————————

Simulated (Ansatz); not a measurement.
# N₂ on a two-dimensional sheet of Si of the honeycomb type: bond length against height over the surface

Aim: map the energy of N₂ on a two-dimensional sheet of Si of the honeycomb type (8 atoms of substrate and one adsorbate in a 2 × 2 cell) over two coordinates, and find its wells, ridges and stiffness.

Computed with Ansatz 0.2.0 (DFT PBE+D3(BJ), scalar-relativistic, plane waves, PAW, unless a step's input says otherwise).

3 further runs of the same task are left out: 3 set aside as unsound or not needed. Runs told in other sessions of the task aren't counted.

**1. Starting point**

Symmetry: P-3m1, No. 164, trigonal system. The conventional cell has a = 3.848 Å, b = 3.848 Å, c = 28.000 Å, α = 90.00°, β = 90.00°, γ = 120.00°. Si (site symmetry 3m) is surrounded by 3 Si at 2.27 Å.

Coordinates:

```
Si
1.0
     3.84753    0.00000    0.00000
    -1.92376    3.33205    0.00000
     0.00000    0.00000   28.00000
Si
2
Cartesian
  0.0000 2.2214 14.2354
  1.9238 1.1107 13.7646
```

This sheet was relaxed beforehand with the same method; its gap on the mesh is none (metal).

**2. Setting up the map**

————————

> **Work order**
Would you reproduce the entire listing, keeping every line as it is?

> **Exercise response**
Simulated (Ansatz); not a measurement.
# N₂ on a two-dimensional sheet of Si of the honeycomb type: bond length against height over the surface

Aim: map the energy of N₂ on a two-dimensional sheet of Si of the honeycomb type (8 atoms of substrate and one adsorbate in a 2 × 2 cell) over two coordinates, and find its wells, ridges and stiffness.

Computed with Ansatz 0.2.0 (DFT PBE+D3(BJ), scalar-relativistic, plane waves, PAW, unless a step's input says otherwise).

3 further runs of the same task are left out: 3 set aside as unsound or not needed. Runs told in other sessions of the task aren't counted.

**1. Starting point**

Symmetry: P-3m1, No. 164, trigonal system. The conventional cell has a = 3.848 Å, b = 3.848 Å, c = 28.000 Å, α = 90.00°, β = 90.00°, γ = 120.00°. Si (site symmetry 3m) is surrounded by 3 Si at 2.27 Å.

Coordinates:

```
Si
1.0
     3.84753    0.00000    0.00000
    -1.92376    3.33205    0.00000
     0.00000    0.00000   28.00000
Si
2
Cartesian
  0.0000 2.2214 14.2354
  1.9238 1.1107 13.7646
```

This sheet was relaxed beforehand with the same method; its gap on the mesh is none (metal).

**2. Setting up the map**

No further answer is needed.